> _Information provided_
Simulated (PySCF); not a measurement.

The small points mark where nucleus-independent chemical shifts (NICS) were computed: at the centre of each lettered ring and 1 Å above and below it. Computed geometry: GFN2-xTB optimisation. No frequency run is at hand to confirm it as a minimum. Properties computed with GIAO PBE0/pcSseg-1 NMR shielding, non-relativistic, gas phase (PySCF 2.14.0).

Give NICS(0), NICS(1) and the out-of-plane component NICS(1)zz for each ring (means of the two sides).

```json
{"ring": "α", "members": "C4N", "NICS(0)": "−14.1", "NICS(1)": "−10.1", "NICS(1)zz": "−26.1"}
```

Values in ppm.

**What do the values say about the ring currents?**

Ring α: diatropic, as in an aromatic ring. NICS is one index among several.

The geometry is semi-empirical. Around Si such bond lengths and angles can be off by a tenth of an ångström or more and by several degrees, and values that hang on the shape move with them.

> _Requirement_
Return the listing above in its exact form.

> _Problem solution_
Simulated (PySCF); not a measurement.

The small points mark where nucleus-independent chemical shifts (NICS) were computed: at the centre of each lettered ring and 1 Å above and below it. Computed geometry: GFN2-xTB optimisation. No frequency run is at hand to confirm it as a minimum. Properties computed with GIAO PBE0/pcSseg-1 NMR shielding, non-relativistic, gas phase (PySCF 2.14.0).

Give NICS(0), NICS(1) and the out-of-plane component NICS(1)zz for each ring (means of the two sides).

```json
{"ring": "α", "members": "C4N", "NICS(0)": "−14.1", "NICS(1)": "−10.1", "NICS(1)zz": "−26.1"}
```

Values in ppm.

**What do the values say about the ring currents?**

Ring α: diatropic, as in an aromatic ring. NICS is one index among several.

The geometry is semi-empirical. Around Si such bond lengths and angles can be off by a tenth of an ångström or more and by several degrees, and values that hang on the shape move with them.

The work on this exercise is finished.